Recorded data:

↓

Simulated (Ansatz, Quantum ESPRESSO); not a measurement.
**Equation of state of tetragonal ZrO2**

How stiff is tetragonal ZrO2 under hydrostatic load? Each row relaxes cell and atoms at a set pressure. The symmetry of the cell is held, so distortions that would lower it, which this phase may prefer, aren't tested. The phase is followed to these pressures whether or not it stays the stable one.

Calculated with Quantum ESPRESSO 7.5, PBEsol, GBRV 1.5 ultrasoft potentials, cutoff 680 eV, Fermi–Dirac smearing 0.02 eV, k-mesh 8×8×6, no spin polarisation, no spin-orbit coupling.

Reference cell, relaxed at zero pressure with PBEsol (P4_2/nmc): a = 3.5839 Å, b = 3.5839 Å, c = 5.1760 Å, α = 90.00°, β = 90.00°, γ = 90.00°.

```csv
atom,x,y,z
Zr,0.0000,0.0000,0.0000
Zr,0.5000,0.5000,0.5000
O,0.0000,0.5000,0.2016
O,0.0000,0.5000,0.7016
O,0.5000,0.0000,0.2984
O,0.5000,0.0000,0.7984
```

↑

Brief: Your task is to quote the listing above word for word.

Answer area:
Simulated (Ansatz, Quantum ESPRESSO); not a measurement.
**Equation of state of tetragonal ZrO2**

How stiff is tetragonal ZrO2 under hydrostatic load? Each row relaxes cell and atoms at a set pressure. The symmetry of the cell is held, so distortions that would lower it, which this phase may prefer, aren't tested. The phase is followed to these pressures whether or not it stays the stable one.

Calculated with Quantum ESPRESSO 7.5, PBEsol, GBRV 1.5 ultrasoft potentials, cutoff 680 eV, Fermi–Dirac smearing 0.02 eV, k-mesh 8×8×6, no spin polarisation, no spin-orbit coupling.

Reference cell, relaxed at zero pressure with PBEsol (P4_2/nmc): a = 3.5839 Å, b = 3.5839 Å, c = 5.1760 Å, α = 90.00°, β = 90.00°, γ = 90.00°.

```csv
atom,x,y,z
Zr,0.0000,0.0000,0.0000
Zr,0.5000,0.5000,0.5000
O,0.0000,0.5000,0.2016
O,0.0000,0.5000,0.7016
O,0.5000,0.0000,0.2984
O,0.5000,0.0000,0.7984
```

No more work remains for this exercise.